» **Required action**
Beginning with the first line, transcribe the entries below exactly through the line containing "### 3 The quartet at the same level", inclusive.

_ _ _ _ _

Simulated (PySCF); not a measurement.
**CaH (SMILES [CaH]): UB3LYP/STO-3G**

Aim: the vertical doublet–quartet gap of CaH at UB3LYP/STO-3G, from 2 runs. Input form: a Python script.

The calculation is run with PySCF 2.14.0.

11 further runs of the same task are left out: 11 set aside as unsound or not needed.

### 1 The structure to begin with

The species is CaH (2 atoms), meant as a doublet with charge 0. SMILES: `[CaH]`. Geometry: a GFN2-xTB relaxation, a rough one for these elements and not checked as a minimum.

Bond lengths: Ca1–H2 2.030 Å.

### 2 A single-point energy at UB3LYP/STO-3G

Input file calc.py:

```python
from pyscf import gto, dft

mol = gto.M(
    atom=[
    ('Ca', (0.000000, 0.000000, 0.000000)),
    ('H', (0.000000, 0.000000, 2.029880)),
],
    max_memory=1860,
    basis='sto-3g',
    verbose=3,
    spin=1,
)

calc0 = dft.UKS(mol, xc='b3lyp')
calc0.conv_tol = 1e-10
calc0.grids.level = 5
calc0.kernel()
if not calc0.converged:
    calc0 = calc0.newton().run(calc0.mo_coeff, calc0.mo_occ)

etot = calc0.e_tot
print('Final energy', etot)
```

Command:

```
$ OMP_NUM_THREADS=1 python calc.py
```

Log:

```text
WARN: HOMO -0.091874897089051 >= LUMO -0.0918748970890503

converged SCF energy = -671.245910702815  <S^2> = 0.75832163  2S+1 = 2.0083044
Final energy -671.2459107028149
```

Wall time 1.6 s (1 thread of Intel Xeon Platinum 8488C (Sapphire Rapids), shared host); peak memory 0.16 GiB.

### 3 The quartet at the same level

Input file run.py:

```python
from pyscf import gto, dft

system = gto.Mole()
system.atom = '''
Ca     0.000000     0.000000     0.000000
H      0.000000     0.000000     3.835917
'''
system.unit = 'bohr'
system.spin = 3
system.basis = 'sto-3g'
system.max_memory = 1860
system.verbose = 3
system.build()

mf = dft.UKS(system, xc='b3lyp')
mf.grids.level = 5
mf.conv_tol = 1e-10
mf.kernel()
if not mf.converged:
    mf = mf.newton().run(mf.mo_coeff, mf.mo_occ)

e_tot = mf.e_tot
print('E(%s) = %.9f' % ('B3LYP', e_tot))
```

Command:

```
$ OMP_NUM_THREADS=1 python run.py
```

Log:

_ _ _ _ _

» **Task output**
Simulated (PySCF); not a measurement.
**CaH (SMILES [CaH]): UB3LYP/STO-3G**

Aim: the vertical doublet–quartet gap of CaH at UB3LYP/STO-3G, from 2 runs. Input form: a Python script.

The calculation is run with PySCF 2.14.0.

11 further runs of the same task are left out: 11 set aside as unsound or not needed.

### 1 The structure to begin with

The species is CaH (2 atoms), meant as a doublet with charge 0. SMILES: `[CaH]`. Geometry: a GFN2-xTB relaxation, a rough one for these elements and not checked as a minimum.

Bond lengths: Ca1–H2 2.030 Å.

### 2 A single-point energy at UB3LYP/STO-3G

Input file calc.py:

```python
from pyscf import gto, dft

mol = gto.M(
    atom=[
    ('Ca', (0.000000, 0.000000, 0.000000)),
    ('H', (0.000000, 0.000000, 2.029880)),
],
    max_memory=1860,
    basis='sto-3g',
    verbose=3,
    spin=1,
)

calc0 = dft.UKS(mol, xc='b3lyp')
calc0.conv_tol = 1e-10
calc0.grids.level = 5
calc0.kernel()
if not calc0.converged:
    calc0 = calc0.newton().run(calc0.mo_coeff, calc0.mo_occ)

etot = calc0.e_tot
print('Final energy', etot)
```

Command:

```
$ OMP_NUM_THREADS=1 python calc.py
```

Log:

```text
WARN: HOMO -0.091874897089051 >= LUMO -0.0918748970890503

converged SCF energy = -671.245910702815  <S^2> = 0.75832163  2S+1 = 2.0083044
Final energy -671.2459107028149
```

Wall time 1.6 s (1 thread of Intel Xeon Platinum 8488C (Sapphire Rapids), shared host); peak memory 0.16 GiB.

### 3 The quartet at the same level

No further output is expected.